* **BRIEF**: Look through the records below for the line with "15.431 | 16.76 |". Return that line and each one after it up to and including the line with "A made-up cell: these", exactly.

* **LISTED ENTRIES**:
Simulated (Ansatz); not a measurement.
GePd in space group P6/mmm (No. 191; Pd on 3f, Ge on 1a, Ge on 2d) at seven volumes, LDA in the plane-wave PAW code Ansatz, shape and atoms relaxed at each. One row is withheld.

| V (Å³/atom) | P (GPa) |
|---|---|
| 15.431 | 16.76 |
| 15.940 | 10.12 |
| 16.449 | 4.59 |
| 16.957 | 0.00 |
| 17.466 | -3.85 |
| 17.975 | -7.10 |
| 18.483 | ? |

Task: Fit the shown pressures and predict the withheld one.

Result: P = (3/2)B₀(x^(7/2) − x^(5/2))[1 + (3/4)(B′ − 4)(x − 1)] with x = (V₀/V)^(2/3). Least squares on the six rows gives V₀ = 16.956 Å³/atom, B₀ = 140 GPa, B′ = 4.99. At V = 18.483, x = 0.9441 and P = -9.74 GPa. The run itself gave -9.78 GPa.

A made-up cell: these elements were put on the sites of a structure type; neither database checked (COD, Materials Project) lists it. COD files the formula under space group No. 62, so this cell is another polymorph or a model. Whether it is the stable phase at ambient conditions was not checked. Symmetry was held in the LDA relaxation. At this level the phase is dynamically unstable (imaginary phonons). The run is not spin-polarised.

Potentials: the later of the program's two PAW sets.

* **ANSWER BOX**:
| 15.431 | 16.76 |
| 15.940 | 10.12 |
| 16.449 | 4.59 |
| 16.957 | 0.00 |
| 17.466 | -3.85 |
| 17.975 | -7.10 |
| 18.483 | ? |

Task: Fit the shown pressures and predict the withheld one.

Result: P = (3/2)B₀(x^(7/2) − x^(5/2))[1 + (3/4)(B′ − 4)(x − 1)] with x = (V₀/V)^(2/3). Least squares on the six rows gives V₀ = 16.956 Å³/atom, B₀ = 140 GPa, B′ = 4.99. At V = 18.483, x = 0.9441 and P = -9.74 GPa. The run itself gave -9.78 GPa.

A made-up cell: these elements were put on the sites of a structure type; neither database checked (COD, Materials Project) lists it. COD files the formula under space group No. 62, so this cell is another polymorph or a model. Whether it is the stable phase at ambient conditions was not checked. Symmetry was held in the LDA relaxation. At this level the phase is dynamically unstable (imaginary phonons). The run is not spin-polarised.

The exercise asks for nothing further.